**Assigned task:** Exactly reproduce the lines from the top of the entries below through the line containing "6.56 eV/atom |", with both ends included.

**Data records:**
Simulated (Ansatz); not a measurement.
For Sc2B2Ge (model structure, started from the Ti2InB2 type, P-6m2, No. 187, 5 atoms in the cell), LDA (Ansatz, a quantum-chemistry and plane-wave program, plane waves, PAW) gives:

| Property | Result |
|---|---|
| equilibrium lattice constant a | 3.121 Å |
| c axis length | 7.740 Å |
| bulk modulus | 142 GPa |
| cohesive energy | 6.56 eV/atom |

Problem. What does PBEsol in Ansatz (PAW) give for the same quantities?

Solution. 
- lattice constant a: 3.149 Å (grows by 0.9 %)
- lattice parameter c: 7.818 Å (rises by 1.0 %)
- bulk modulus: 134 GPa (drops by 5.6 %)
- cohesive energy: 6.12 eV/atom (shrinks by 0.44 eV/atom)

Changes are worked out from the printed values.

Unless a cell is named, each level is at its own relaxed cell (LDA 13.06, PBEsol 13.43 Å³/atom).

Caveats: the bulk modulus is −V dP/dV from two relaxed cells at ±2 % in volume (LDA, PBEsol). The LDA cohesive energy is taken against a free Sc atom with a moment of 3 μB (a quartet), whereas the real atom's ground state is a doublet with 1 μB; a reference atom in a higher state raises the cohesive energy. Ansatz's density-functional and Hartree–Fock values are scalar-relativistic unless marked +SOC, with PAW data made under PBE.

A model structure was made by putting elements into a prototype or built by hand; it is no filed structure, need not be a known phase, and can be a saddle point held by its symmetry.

**Result:**
Simulated (Ansatz); not a measurement.
For Sc2B2Ge (model structure, started from the Ti2InB2 type, P-6m2, No. 187, 5 atoms in the cell), LDA (Ansatz, a quantum-chemistry and plane-wave program, plane waves, PAW) gives:

| Property | Result |
|---|---|
| equilibrium lattice constant a | 3.121 Å |
| c axis length | 7.740 Å |
| bulk modulus | 142 GPa |
| cohesive energy | 6.56 eV/atom |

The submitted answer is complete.